■ **WORK REQUEST**
Your task is to transcribe the entries below exactly, from their first line down to the line containing "The site moment", and to stop there.

==*==

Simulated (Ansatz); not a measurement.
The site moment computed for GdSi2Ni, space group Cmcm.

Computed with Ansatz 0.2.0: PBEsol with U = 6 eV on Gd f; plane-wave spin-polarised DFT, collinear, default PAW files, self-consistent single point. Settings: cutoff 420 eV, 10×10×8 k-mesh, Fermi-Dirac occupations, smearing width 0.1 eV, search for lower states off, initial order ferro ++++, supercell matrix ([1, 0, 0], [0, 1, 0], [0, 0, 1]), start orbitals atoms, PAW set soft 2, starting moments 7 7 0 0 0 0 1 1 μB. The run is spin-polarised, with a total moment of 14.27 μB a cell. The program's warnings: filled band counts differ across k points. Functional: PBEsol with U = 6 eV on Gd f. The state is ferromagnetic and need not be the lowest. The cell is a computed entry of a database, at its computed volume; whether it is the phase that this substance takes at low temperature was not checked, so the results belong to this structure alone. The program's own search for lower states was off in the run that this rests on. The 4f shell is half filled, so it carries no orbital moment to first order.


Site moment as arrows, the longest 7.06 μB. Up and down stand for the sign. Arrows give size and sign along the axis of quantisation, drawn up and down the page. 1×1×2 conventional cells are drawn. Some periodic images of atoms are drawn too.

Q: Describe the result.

==*==

■ **TASK SOLUTION**
Simulated (Ansatz); not a measurement.
The site moment computed for GdSi2Ni, space group Cmcm.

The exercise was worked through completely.